# [Assignment]
A word-for-word restatement of the listing is the only acceptable answer.

# [Dataset]
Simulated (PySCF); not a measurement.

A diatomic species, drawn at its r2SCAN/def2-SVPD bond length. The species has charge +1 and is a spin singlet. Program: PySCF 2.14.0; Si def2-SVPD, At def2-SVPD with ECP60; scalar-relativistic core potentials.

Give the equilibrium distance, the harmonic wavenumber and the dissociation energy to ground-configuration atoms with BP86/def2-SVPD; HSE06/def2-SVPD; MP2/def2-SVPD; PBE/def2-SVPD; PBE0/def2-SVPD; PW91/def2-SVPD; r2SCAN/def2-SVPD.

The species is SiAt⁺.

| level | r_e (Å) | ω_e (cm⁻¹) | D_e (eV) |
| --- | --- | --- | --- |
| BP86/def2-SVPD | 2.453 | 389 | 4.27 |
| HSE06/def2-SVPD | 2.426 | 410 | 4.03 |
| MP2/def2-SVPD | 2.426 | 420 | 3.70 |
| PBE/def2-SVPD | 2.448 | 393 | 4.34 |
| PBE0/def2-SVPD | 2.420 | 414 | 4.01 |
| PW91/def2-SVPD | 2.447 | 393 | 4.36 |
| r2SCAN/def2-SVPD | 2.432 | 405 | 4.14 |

# [Answer box]
Simulated (PySCF); not a measurement.

A diatomic species, drawn at its r2SCAN/def2-SVPD bond length. The species has charge +1 and is a spin singlet. Program: PySCF 2.14.0; Si def2-SVPD, At def2-SVPD with ECP60; scalar-relativistic core potentials.

Give the equilibrium distance, the harmonic wavenumber and the dissociation energy to ground-configuration atoms with BP86/def2-SVPD; HSE06/def2-SVPD; MP2/def2-SVPD; PBE/def2-SVPD; PBE0/def2-SVPD; PW91/def2-SVPD; r2SCAN/def2-SVPD.

The species is SiAt⁺.

| level | r_e (Å) | ω_e (cm⁻¹) | D_e (eV) |
| --- | --- | --- | --- |
| BP86/def2-SVPD | 2.453 | 389 | 4.27 |
| HSE06/def2-SVPD | 2.426 | 410 | 4.03 |
| MP2/def2-SVPD | 2.426 | 420 | 3.70 |
| PBE/def2-SVPD | 2.448 | 393 | 4.34 |
| PBE0/def2-SVPD | 2.420 | 414 | 4.01 |
| PW91/def2-SVPD | 2.447 | 393 | 4.36 |
| r2SCAN/def2-SVPD | 2.432 | 405 | 4.14 |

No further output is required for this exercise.